+---+
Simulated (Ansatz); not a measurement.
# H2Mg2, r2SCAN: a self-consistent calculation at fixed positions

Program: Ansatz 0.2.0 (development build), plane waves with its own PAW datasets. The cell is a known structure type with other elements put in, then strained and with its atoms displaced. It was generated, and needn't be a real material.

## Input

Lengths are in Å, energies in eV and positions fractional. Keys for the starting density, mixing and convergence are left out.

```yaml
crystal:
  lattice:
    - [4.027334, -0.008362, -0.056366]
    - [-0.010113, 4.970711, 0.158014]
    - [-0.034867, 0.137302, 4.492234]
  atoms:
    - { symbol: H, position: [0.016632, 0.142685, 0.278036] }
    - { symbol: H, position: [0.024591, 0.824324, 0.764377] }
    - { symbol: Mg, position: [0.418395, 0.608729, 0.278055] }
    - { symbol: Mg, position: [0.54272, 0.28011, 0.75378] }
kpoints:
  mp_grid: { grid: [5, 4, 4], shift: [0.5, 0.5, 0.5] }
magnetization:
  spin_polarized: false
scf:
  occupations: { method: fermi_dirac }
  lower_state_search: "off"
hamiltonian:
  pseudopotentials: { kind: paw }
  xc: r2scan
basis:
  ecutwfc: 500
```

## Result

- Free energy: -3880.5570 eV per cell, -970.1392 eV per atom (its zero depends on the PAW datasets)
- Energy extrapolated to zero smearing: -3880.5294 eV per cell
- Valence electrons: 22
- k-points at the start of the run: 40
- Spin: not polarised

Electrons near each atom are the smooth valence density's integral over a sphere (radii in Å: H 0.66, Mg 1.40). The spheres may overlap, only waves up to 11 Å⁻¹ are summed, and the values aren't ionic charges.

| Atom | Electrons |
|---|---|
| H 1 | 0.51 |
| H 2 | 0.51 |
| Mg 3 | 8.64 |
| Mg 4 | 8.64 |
+---+

[Exercise]
Your output is to be the lines of the listing, exact and complete, starting at the first and ending with the line that contains "# H2Mg2, r2SCAN: a".

[Answer area]
Simulated (Ansatz); not a measurement.
# H2Mg2, r2SCAN: a self-consistent calculation at fixed positions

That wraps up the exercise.